Brief: Reproduce, please, only the lines from the first line below to the line containing "## 2. The energy at B3LYP/cc-pVDZ", inclusive.

Provided data:
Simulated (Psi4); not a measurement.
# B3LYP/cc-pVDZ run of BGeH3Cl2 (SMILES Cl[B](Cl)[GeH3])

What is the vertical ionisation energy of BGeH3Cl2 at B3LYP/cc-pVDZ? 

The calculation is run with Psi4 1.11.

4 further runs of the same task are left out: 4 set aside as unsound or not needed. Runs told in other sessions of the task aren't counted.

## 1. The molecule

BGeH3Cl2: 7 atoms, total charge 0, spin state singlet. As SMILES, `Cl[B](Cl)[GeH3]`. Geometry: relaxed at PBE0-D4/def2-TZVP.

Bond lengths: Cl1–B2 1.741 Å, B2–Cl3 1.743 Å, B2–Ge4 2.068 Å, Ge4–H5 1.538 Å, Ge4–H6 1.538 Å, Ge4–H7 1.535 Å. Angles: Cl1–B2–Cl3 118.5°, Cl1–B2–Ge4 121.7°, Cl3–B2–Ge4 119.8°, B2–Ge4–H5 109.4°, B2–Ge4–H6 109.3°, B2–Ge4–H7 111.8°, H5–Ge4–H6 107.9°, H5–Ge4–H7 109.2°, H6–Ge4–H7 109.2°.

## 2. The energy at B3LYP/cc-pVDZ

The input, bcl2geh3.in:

Expected answer:
Simulated (Psi4); not a measurement.
# B3LYP/cc-pVDZ run of BGeH3Cl2 (SMILES Cl[B](Cl)[GeH3])

What is the vertical ionisation energy of BGeH3Cl2 at B3LYP/cc-pVDZ? 

The calculation is run with Psi4 1.11.

4 further runs of the same task are left out: 4 set aside as unsound or not needed. Runs told in other sessions of the task aren't counted.

## 1. The molecule

BGeH3Cl2: 7 atoms, total charge 0, spin state singlet. As SMILES, `Cl[B](Cl)[GeH3]`. Geometry: relaxed at PBE0-D4/def2-TZVP.

Bond lengths: Cl1–B2 1.741 Å, B2–Cl3 1.743 Å, B2–Ge4 2.068 Å, Ge4–H5 1.538 Å, Ge4–H6 1.538 Å, Ge4–H7 1.535 Å. Angles: Cl1–B2–Cl3 118.5°, Cl1–B2–Ge4 121.7°, Cl3–B2–Ge4 119.8°, B2–Ge4–H5 109.4°, B2–Ge4–H6 109.3°, B2–Ge4–H7 111.8°, H5–Ge4–H6 107.9°, H5–Ge4–H7 109.2°, H6–Ge4–H7 109.2°.

## 2. The energy at B3LYP/cc-pVDZ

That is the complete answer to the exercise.